- [Action item]:
The required output is every entry below, copied exactly.

========
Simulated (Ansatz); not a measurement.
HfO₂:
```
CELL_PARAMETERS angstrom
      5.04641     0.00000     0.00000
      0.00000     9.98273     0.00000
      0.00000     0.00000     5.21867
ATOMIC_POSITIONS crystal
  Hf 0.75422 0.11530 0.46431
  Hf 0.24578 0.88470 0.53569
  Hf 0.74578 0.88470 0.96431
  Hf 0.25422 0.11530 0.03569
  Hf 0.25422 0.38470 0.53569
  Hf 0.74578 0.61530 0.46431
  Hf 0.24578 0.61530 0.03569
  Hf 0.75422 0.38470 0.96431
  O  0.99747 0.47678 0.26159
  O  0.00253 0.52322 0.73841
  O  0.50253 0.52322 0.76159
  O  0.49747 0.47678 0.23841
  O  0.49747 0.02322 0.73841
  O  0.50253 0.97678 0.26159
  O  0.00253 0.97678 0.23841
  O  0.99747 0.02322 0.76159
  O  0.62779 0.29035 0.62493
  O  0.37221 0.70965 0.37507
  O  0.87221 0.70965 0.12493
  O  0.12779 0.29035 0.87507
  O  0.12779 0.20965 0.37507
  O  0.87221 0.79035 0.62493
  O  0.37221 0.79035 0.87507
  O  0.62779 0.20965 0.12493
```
========

- [Response area]:
Simulated (Ansatz); not a measurement.
HfO₂:
```
CELL_PARAMETERS angstrom
      5.04641     0.00000     0.00000
      0.00000     9.98273     0.00000
      0.00000     0.00000     5.21867
ATOMIC_POSITIONS crystal
  Hf 0.75422 0.11530 0.46431
  Hf 0.24578 0.88470 0.53569
  Hf 0.74578 0.88470 0.96431
  Hf 0.25422 0.11530 0.03569
  Hf 0.25422 0.38470 0.53569
  Hf 0.74578 0.61530 0.46431
  Hf 0.24578 0.61530 0.03569
  Hf 0.75422 0.38470 0.96431
  O  0.99747 0.47678 0.26159
  O  0.00253 0.52322 0.73841
  O  0.50253 0.52322 0.76159
  O  0.49747 0.47678 0.23841
  O  0.49747 0.02322 0.73841
  O  0.50253 0.97678 0.26159
  O  0.00253 0.97678 0.23841
  O  0.99747 0.02322 0.76159
  O  0.62779 0.29035 0.62493
  O  0.37221 0.70965 0.37507
  O  0.87221 0.70965 0.12493
  O  0.12779 0.29035 0.87507
  O  0.12779 0.20965 0.37507
  O  0.87221 0.79035 0.62493
  O  0.37221 0.79035 0.87507
  O  0.62779 0.20965 0.12493
```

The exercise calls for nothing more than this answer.